▸ Work instruction:
Retype the records exactly, with nothing added or dropped.

↓↓↓

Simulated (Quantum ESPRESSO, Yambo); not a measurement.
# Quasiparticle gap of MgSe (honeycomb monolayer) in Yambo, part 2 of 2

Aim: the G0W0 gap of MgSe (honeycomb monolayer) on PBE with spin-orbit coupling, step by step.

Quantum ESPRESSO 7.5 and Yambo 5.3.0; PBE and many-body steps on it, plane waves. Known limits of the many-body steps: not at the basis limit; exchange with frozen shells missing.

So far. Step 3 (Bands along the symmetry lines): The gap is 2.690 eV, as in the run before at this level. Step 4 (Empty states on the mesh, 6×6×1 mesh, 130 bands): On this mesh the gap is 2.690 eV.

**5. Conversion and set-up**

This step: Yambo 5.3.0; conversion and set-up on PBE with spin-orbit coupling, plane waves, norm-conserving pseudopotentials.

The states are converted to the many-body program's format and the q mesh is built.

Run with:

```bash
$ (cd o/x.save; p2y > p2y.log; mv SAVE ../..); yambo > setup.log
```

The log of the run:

↑↑↑

▸ Written response:
Simulated (Quantum ESPRESSO, Yambo); not a measurement.
# Quasiparticle gap of MgSe (honeycomb monolayer) in Yambo, part 2 of 2

Aim: the G0W0 gap of MgSe (honeycomb monolayer) on PBE with spin-orbit coupling, step by step.

Quantum ESPRESSO 7.5 and Yambo 5.3.0; PBE and many-body steps on it, plane waves. Known limits of the many-body steps: not at the basis limit; exchange with frozen shells missing.

So far. Step 3 (Bands along the symmetry lines): The gap is 2.690 eV, as in the run before at this level. Step 4 (Empty states on the mesh, 6×6×1 mesh, 130 bands): On this mesh the gap is 2.690 eV.

**5. Conversion and set-up**

This step: Yambo 5.3.0; conversion and set-up on PBE with spin-orbit coupling, plane waves, norm-conserving pseudopotentials.

The states are converted to the many-body program's format and the q mesh is built.

Run with:

```bash
$ (cd o/x.save; p2y > p2y.log; mv SAVE ../..); yambo > setup.log
```

The log of the run:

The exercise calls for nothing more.